**RAW DATA**.
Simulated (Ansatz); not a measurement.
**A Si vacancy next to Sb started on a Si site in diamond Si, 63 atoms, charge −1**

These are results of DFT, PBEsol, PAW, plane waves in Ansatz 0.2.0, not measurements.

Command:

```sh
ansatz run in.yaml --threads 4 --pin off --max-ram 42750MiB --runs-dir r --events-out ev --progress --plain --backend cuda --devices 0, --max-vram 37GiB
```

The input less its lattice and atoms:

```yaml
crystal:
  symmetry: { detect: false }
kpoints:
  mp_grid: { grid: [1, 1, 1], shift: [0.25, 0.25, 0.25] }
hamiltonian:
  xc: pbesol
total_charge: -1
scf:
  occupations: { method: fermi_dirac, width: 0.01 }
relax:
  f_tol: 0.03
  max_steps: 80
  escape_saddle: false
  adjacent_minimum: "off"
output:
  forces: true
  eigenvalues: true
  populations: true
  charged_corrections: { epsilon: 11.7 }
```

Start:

**WORK ORDER**.
Each entry must appear again in the answer exactly as written.

**EXERCISE ANSWER**.
Simulated (Ansatz); not a measurement.
**A Si vacancy next to Sb started on a Si site in diamond Si, 63 atoms, charge −1**

These are results of DFT, PBEsol, PAW, plane waves in Ansatz 0.2.0, not measurements.

Command:

```sh
ansatz run in.yaml --threads 4 --pin off --max-ram 42750MiB --runs-dir r --events-out ev --progress --plain --backend cuda --devices 0, --max-vram 37GiB
```

The input less its lattice and atoms:

```yaml
crystal:
  symmetry: { detect: false }
kpoints:
  mp_grid: { grid: [1, 1, 1], shift: [0.25, 0.25, 0.25] }
hamiltonian:
  xc: pbesol
total_charge: -1
scf:
  occupations: { method: fermi_dirac, width: 0.01 }
relax:
  f_tol: 0.03
  max_steps: 80
  escape_saddle: false
  adjacent_minimum: "off"
output:
  forces: true
  eigenvalues: true
  populations: true
  charged_corrections: { epsilon: 11.7 }
```

Start:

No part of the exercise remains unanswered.